=== Required action ===
With the line containing "# CeC (Fm-3m)" as the start and the line containing "crystal as given**" as the end, transcribe that span of the entries below exactly, including both.

=== Data for review ===
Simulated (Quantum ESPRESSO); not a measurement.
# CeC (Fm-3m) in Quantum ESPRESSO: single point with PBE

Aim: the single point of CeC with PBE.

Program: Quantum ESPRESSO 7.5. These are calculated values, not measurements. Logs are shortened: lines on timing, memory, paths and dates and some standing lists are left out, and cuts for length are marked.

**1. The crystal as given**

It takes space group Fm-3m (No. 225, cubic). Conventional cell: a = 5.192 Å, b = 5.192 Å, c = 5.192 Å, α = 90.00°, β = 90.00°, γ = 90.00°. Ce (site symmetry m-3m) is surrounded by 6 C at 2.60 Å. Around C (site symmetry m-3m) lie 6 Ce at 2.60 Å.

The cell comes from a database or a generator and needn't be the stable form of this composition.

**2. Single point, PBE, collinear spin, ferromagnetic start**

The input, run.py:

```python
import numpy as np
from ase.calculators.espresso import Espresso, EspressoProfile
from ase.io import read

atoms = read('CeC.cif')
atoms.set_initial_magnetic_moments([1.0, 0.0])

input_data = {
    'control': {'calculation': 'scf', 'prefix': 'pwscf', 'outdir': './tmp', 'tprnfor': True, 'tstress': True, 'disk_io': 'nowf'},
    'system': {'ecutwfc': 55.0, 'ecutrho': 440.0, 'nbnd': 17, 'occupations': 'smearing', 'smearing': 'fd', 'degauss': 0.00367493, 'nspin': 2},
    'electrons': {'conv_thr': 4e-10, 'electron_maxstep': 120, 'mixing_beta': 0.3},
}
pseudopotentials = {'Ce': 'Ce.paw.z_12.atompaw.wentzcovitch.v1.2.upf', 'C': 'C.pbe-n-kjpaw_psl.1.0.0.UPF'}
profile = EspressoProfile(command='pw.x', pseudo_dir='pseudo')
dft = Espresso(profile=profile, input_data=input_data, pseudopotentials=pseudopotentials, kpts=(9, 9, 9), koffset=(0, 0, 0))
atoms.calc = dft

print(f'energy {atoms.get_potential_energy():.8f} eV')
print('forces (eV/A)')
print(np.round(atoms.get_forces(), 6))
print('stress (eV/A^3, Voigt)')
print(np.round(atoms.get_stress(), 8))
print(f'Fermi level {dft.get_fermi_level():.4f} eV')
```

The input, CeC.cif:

=== Answer space ===
# CeC (Fm-3m) in Quantum ESPRESSO: single point with PBE

Aim: the single point of CeC with PBE.

Program: Quantum ESPRESSO 7.5. These are calculated values, not measurements. Logs are shortened: lines on timing, memory, paths and dates and some standing lists are left out, and cuts for length are marked.

**1. The crystal as given**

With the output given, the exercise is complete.